Reproduce the data below line by line, from its first line to the line with "Reference run. All", both included, and nothing past that point.

Dataset entries Block Start

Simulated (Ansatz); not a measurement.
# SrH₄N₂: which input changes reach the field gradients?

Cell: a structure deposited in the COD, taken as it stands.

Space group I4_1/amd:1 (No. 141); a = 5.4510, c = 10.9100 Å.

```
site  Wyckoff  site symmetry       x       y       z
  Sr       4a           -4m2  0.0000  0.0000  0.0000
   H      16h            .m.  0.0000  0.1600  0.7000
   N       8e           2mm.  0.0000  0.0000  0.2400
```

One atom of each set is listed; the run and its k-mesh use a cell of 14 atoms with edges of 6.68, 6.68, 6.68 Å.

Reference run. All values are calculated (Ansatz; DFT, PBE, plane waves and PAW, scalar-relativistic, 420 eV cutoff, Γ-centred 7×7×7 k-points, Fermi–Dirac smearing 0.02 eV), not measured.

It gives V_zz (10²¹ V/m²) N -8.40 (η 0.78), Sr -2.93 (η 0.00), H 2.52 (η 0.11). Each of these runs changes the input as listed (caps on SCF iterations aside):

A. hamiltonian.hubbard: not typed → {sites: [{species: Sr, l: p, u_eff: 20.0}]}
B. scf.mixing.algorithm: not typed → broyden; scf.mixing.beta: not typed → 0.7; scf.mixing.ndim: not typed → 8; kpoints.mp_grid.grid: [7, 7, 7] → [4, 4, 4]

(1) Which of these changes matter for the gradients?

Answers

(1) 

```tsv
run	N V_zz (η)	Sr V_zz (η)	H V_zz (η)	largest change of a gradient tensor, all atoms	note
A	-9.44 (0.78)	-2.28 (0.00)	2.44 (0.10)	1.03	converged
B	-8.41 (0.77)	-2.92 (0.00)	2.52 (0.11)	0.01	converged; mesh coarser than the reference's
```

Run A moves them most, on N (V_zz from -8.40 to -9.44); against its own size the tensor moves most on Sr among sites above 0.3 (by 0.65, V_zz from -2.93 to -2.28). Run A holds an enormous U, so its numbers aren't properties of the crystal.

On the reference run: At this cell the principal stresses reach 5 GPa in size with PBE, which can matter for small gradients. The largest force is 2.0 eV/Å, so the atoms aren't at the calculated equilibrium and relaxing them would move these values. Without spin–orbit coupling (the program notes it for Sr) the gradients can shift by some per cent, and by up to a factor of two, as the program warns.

Dataset entries Block End

Worked solution =>
Simulated (Ansatz); not a measurement.
# SrH₄N₂: which input changes reach the field gradients?

Cell: a structure deposited in the COD, taken as it stands.

Space group I4_1/amd:1 (No. 141); a = 5.4510, c = 10.9100 Å.

```
site  Wyckoff  site symmetry       x       y       z
  Sr       4a           -4m2  0.0000  0.0000  0.0000
   H      16h            .m.  0.0000  0.1600  0.7000
   N       8e           2mm.  0.0000  0.0000  0.2400
```

One atom of each set is listed; the run and its k-mesh use a cell of 14 atoms with edges of 6.68, 6.68, 6.68 Å.

Reference run. All values are calculated (Ansatz; DFT, PBE, plane waves and PAW, scalar-relativistic, 420 eV cutoff, Γ-centred 7×7×7 k-points, Fermi–Dirac smearing 0.02 eV), not measured.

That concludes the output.